[ASSIGNED TASK] Retype each line of the listing below, word for word.

[INPUT DATA]
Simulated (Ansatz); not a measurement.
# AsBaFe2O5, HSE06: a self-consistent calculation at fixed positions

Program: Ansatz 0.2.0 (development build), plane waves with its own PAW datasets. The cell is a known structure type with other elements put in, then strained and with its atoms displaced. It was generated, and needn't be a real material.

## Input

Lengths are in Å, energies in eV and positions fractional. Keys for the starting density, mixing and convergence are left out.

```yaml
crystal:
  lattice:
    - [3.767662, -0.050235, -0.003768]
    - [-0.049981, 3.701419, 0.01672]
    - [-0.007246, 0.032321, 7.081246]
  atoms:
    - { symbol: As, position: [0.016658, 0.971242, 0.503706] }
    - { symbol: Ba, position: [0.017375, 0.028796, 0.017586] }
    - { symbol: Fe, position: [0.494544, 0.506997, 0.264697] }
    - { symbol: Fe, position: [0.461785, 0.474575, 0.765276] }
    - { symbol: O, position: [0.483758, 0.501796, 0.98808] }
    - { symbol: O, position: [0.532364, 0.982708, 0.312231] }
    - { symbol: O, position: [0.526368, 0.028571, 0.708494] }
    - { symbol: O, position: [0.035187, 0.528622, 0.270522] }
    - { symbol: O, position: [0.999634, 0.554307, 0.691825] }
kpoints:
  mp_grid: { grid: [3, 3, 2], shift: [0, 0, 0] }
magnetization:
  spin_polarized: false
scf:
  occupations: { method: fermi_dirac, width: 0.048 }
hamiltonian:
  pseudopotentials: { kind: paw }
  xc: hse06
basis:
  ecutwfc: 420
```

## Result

[RESULT]
Simulated (Ansatz); not a measurement.
# AsBaFe2O5, HSE06: a self-consistent calculation at fixed positions

Program: Ansatz 0.2.0 (development build), plane waves with its own PAW datasets. The cell is a known structure type with other elements put in, then strained and with its atoms displaced. It was generated, and needn't be a real material.

## Input

Lengths are in Å, energies in eV and positions fractional. Keys for the starting density, mixing and convergence are left out.

```yaml
crystal:
  lattice:
    - [3.767662, -0.050235, -0.003768]
    - [-0.049981, 3.701419, 0.01672]
    - [-0.007246, 0.032321, 7.081246]
  atoms:
    - { symbol: As, position: [0.016658, 0.971242, 0.503706] }
    - { symbol: Ba, position: [0.017375, 0.028796, 0.017586] }
    - { symbol: Fe, position: [0.494544, 0.506997, 0.264697] }
    - { symbol: Fe, position: [0.461785, 0.474575, 0.765276] }
    - { symbol: O, position: [0.483758, 0.501796, 0.98808] }
    - { symbol: O, position: [0.532364, 0.982708, 0.312231] }
    - { symbol: O, position: [0.526368, 0.028571, 0.708494] }
    - { symbol: O, position: [0.035187, 0.528622, 0.270522] }
    - { symbol: O, position: [0.999634, 0.554307, 0.691825] }
kpoints:
  mp_grid: { grid: [3, 3, 2], shift: [0, 0, 0] }
magnetization:
  spin_polarized: false
scf:
  occupations: { method: fermi_dirac, width: 0.048 }
hamiltonian:
  pseudopotentials: { kind: paw }
  xc: hse06
basis:
  ecutwfc: 420
```

## Result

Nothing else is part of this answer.